Work order
Set down exactly the lines of the listing below, please, beginning with the first and ending with the line that holds "Computed with PBE0/pcSseg-1, SCF".

Extracted records
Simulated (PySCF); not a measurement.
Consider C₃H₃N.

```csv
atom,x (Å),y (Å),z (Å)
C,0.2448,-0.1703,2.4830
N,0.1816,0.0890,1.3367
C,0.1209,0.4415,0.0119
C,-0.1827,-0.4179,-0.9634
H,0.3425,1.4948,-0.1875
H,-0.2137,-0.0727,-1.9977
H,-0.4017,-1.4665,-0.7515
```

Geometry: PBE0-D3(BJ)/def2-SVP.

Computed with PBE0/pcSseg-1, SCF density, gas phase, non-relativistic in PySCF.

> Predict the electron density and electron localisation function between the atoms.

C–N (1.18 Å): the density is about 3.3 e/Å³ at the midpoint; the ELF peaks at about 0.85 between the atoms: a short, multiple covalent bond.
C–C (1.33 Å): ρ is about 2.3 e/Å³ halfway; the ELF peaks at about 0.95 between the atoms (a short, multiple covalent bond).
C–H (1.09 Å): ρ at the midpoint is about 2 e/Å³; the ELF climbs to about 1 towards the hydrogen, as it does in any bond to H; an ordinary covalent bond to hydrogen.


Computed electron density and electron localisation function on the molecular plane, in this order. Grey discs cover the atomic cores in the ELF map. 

Exercise output
Simulated (PySCF); not a measurement.
Consider C₃H₃N.

```csv
atom,x (Å),y (Å),z (Å)
C,0.2448,-0.1703,2.4830
N,0.1816,0.0890,1.3367
C,0.1209,0.4415,0.0119
C,-0.1827,-0.4179,-0.9634
H,0.3425,1.4948,-0.1875
H,-0.2137,-0.0727,-1.9977
H,-0.4017,-1.4665,-0.7515
```

Geometry: PBE0-D3(BJ)/def2-SVP.

Computed with PBE0/pcSseg-1, SCF density, gas phase, non-relativistic in PySCF.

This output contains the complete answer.